From the first line of the data below, copy each line up to the one containing "All values below", and include that line too.

==============================

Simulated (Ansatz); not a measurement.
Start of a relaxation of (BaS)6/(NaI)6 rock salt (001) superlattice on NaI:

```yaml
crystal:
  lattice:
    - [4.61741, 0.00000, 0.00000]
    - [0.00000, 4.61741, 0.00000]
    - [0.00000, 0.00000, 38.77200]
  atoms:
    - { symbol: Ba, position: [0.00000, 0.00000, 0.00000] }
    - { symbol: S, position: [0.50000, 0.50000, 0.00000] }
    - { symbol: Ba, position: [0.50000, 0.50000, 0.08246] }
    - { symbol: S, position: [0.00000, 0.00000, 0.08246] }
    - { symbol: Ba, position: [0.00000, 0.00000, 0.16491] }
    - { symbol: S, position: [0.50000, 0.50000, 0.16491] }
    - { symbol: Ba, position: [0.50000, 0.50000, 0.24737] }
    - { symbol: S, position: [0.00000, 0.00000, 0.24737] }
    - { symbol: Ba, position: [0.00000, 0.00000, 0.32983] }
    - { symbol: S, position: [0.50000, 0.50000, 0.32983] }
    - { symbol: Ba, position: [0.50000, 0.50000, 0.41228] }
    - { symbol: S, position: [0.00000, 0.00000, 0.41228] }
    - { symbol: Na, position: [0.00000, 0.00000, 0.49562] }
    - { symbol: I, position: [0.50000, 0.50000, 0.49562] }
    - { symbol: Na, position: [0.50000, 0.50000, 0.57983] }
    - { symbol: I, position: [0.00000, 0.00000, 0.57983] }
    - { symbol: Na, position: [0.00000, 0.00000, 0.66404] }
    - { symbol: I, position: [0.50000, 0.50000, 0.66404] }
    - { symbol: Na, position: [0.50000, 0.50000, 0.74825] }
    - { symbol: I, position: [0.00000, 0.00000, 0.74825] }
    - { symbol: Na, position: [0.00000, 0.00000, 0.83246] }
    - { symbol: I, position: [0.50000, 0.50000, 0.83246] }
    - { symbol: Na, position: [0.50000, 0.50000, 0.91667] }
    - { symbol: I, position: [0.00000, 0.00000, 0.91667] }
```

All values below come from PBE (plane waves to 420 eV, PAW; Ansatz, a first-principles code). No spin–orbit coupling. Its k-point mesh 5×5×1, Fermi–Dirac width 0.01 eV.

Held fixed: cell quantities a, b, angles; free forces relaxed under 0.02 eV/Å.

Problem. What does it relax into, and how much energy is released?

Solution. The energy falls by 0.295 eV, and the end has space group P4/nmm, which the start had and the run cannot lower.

==============================

(Written answer)
Simulated (Ansatz); not a measurement.
Start of a relaxation of (BaS)6/(NaI)6 rock salt (001) superlattice on NaI:

```yaml
crystal:
  lattice:
    - [4.61741, 0.00000, 0.00000]
    - [0.00000, 4.61741, 0.00000]
    - [0.00000, 0.00000, 38.77200]
  atoms:
    - { symbol: Ba, position: [0.00000, 0.00000, 0.00000] }
    - { symbol: S, position: [0.50000, 0.50000, 0.00000] }
    - { symbol: Ba, position: [0.50000, 0.50000, 0.08246] }
    - { symbol: S, position: [0.00000, 0.00000, 0.08246] }
    - { symbol: Ba, position: [0.00000, 0.00000, 0.16491] }
    - { symbol: S, position: [0.50000, 0.50000, 0.16491] }
    - { symbol: Ba, position: [0.50000, 0.50000, 0.24737] }
    - { symbol: S, position: [0.00000, 0.00000, 0.24737] }
    - { symbol: Ba, position: [0.00000, 0.00000, 0.32983] }
    - { symbol: S, position: [0.50000, 0.50000, 0.32983] }
    - { symbol: Ba, position: [0.50000, 0.50000, 0.41228] }
    - { symbol: S, position: [0.00000, 0.00000, 0.41228] }
    - { symbol: Na, position: [0.00000, 0.00000, 0.49562] }
    - { symbol: I, position: [0.50000, 0.50000, 0.49562] }
    - { symbol: Na, position: [0.50000, 0.50000, 0.57983] }
    - { symbol: I, position: [0.00000, 0.00000, 0.57983] }
    - { symbol: Na, position: [0.00000, 0.00000, 0.66404] }
    - { symbol: I, position: [0.50000, 0.50000, 0.66404] }
    - { symbol: Na, position: [0.50000, 0.50000, 0.74825] }
    - { symbol: I, position: [0.00000, 0.00000, 0.74825] }
    - { symbol: Na, position: [0.00000, 0.00000, 0.83246] }
    - { symbol: I, position: [0.50000, 0.50000, 0.83246] }
    - { symbol: Na, position: [0.50000, 0.50000, 0.91667] }
    - { symbol: I, position: [0.00000, 0.00000, 0.91667] }
```

All values below come from PBE (plane waves to 420 eV, PAW; Ansatz, a first-principles code). No spin–orbit coupling. Its k-point mesh 5×5×1, Fermi–Dirac width 0.01 eV.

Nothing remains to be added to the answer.